Copy out the entries below exactly as they stand, but only from the line containing "Problem. Between 1125" through the line containing "-738 J/K at 1275 K.".

====================

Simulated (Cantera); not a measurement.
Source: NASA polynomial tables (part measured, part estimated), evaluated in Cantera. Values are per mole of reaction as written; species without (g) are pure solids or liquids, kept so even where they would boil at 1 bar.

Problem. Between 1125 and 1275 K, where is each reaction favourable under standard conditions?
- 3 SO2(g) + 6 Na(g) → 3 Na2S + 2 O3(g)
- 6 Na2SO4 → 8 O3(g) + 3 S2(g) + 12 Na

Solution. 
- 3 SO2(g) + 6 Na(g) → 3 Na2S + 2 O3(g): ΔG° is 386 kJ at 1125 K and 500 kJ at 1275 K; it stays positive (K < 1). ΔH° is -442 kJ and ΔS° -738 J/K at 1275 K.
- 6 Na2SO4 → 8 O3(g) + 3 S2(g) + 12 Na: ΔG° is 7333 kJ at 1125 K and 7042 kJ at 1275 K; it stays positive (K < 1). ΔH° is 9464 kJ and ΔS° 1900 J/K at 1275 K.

====================

Response box:
Problem. Between 1125 and 1275 K, where is each reaction favourable under standard conditions?
- 3 SO2(g) + 6 Na(g) → 3 Na2S + 2 O3(g)
- 6 Na2SO4 → 8 O3(g) + 3 S2(g) + 12 Na

Solution. 
- 3 SO2(g) + 6 Na(g) → 3 Na2S + 2 O3(g): ΔG° is 386 kJ at 1125 K and 500 kJ at 1275 K; it stays positive (K < 1). ΔH° is -442 kJ and ΔS° -738 J/K at 1275 K.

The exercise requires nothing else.